Records provided:

####

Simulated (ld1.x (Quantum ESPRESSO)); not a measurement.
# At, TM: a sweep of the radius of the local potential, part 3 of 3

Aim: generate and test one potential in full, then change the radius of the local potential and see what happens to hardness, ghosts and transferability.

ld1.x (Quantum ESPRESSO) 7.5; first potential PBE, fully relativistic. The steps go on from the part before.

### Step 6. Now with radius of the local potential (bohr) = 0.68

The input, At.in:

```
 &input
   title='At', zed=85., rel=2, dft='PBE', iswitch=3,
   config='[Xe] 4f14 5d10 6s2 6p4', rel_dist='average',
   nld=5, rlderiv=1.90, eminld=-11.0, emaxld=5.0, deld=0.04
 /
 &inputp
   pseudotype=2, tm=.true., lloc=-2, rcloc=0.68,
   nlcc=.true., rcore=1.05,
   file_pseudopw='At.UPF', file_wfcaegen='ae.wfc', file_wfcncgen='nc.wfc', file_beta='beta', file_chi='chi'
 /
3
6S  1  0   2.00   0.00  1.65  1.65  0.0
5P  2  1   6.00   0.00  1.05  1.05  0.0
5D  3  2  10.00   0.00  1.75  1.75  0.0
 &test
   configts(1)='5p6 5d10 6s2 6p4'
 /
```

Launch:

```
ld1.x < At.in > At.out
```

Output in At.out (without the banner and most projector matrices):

####

Required action:
Reply with the lines from the first line of the entries through the line that contains "Aim: generate and", repeated exactly with both ends kept, and with nothing else.

Task answer:
Simulated (ld1.x (Quantum ESPRESSO)); not a measurement.
# At, TM: a sweep of the radius of the local potential, part 3 of 3

Aim: generate and test one potential in full, then change the radius of the local potential and see what happens to hardness, ghosts and transferability.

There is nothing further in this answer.